■ **WORK TASK**
Locate the line bearing "This is a report" in the material below, then reproduce it and each following line up to and including the line bearing "No symmetry is".

■ **PROVIDED MATERIAL**
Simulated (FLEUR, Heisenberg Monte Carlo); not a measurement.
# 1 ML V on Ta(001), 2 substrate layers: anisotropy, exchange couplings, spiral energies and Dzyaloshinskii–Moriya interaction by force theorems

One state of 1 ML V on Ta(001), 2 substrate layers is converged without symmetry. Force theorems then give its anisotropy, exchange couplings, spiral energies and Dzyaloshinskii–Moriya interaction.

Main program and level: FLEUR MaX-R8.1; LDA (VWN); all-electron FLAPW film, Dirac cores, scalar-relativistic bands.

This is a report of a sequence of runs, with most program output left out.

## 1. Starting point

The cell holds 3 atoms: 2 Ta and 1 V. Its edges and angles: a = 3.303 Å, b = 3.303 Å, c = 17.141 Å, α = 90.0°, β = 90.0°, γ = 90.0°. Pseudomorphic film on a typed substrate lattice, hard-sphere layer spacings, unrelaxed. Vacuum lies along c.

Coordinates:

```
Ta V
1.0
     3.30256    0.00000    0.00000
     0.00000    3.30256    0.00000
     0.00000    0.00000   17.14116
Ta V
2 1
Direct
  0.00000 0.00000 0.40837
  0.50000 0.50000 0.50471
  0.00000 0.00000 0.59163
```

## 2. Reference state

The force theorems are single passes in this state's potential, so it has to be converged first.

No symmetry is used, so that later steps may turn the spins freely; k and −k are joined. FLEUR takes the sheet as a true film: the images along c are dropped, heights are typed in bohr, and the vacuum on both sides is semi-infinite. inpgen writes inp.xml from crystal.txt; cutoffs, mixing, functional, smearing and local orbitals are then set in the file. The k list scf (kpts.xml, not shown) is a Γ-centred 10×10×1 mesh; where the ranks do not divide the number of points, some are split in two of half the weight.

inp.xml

■ **YOUR SOLUTION**
This is a report of a sequence of runs, with most program output left out.

## 1. Starting point

The cell holds 3 atoms: 2 Ta and 1 V. Its edges and angles: a = 3.303 Å, b = 3.303 Å, c = 17.141 Å, α = 90.0°, β = 90.0°, γ = 90.0°. Pseudomorphic film on a typed substrate lattice, hard-sphere layer spacings, unrelaxed. Vacuum lies along c.

Coordinates:

```
Ta V
1.0
     3.30256    0.00000    0.00000
     0.00000    3.30256    0.00000
     0.00000    0.00000   17.14116
Ta V
2 1
Direct
  0.00000 0.00000 0.40837
  0.50000 0.50000 0.50471
  0.00000 0.00000 0.59163
```

## 2. Reference state

The force theorems are single passes in this state's potential, so it has to be converged first.

No symmetry is used, so that later steps may turn the spins freely; k and −k are joined. FLEUR takes the sheet as a true film: the images along c are dropped, heights are typed in bohr, and the vacuum on both sides is semi-infinite. inpgen writes inp.xml from crystal.txt; cutoffs, mixing, functional, smearing and local orbitals are then set in the file. The k list scf (kpts.xml, not shown) is a Γ-centred 10×10×1 mesh; where the ranks do not divide the number of points, some are split in two of half the weight.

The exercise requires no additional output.